The data below holds a line containing "# ZnO in VASP: further runs" and a line containing "## (1) The cell of the first run"; please quote exactly those two lines and every line between them, and nothing else.

________________________________________

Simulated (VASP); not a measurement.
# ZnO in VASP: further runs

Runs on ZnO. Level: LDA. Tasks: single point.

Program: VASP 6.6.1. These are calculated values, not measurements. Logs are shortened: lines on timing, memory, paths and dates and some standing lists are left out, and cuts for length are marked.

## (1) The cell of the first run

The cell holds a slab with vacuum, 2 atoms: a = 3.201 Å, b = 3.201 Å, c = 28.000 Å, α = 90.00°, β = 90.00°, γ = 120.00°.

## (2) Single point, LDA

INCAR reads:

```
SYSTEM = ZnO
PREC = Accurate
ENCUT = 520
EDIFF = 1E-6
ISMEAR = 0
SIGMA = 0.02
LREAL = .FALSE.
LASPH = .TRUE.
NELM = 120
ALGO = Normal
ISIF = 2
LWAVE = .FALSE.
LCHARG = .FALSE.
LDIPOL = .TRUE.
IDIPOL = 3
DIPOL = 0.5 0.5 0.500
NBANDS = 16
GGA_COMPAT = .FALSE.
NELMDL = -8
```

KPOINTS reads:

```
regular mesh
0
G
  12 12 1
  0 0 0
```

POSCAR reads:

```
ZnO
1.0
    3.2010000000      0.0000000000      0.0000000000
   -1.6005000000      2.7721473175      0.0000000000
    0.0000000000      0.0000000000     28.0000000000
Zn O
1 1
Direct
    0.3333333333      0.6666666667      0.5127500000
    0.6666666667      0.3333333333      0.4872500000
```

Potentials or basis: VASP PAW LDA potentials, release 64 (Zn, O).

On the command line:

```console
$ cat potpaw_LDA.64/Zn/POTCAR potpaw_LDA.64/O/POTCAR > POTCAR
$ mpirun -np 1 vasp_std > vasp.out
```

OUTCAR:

________________________________________

RESULT:
# ZnO in VASP: further runs

Runs on ZnO. Level: LDA. Tasks: single point.

Program: VASP 6.6.1. These are calculated values, not measurements. Logs are shortened: lines on timing, memory, paths and dates and some standing lists are left out, and cuts for length are marked.

## (1) The cell of the first run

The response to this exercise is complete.